Work request » Could you reproduce every entry that follows, exactly as shown?

Records shown »
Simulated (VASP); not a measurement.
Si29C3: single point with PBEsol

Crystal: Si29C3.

Task solution »
Simulated (VASP); not a measurement.
Si29C3: single point with PBEsol

Crystal: Si29C3.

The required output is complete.